-------- Record extracts --------
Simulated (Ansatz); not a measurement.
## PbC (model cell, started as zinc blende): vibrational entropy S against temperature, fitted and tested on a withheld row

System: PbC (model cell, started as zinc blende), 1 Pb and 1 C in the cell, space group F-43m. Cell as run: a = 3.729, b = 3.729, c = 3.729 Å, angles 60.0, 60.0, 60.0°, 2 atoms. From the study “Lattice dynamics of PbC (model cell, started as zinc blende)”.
--------

Exercise: Each line in the material above should be repeated exactly.

Answer area:
Simulated (Ansatz); not a measurement.
## PbC (model cell, started as zinc blende): vibrational entropy S against temperature, fitted and tested on a withheld row

System: PbC (model cell, started as zinc blende), 1 Pb and 1 C in the cell, space group F-43m. Cell as run: a = 3.729, b = 3.729, c = 3.729 Å, angles 60.0, 60.0, 60.0°, 2 atoms. From the study “Lattice dynamics of PbC (model cell, started as zinc blende)”.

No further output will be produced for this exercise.